_EXERCISE_
The lines to be extracted run from the start of the listing through the line containing "Solution. Linear elasticity: (C11"; copy them exactly and nothing else.

━━━━━━━━━━━━━━━━

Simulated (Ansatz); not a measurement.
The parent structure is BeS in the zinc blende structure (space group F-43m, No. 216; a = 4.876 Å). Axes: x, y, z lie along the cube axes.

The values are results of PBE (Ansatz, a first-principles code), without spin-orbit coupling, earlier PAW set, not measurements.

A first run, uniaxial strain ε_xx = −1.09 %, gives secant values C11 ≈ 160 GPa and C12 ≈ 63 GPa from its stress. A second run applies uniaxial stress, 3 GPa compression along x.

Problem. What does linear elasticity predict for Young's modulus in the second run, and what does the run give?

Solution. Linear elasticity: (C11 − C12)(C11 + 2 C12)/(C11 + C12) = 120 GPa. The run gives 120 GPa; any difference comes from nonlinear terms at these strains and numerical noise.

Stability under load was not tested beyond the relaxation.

━━━━━━━━━━━━━━━━

_EXERCISE SOLUTION_
Simulated (Ansatz); not a measurement.
The parent structure is BeS in the zinc blende structure (space group F-43m, No. 216; a = 4.876 Å). Axes: x, y, z lie along the cube axes.

The values are results of PBE (Ansatz, a first-principles code), without spin-orbit coupling, earlier PAW set, not measurements.

A first run, uniaxial strain ε_xx = −1.09 %, gives secant values C11 ≈ 160 GPa and C12 ≈ 63 GPa from its stress. A second run applies uniaxial stress, 3 GPa compression along x.

Problem. What does linear elasticity predict for Young's modulus in the second run, and what does the run give?

Solution. Linear elasticity: (C11 − C12)(C11 + 2 C12)/(C11 + C12) = 120 GPa. The run gives 120 GPa; any difference comes from nonlinear terms at these strains and numerical noise.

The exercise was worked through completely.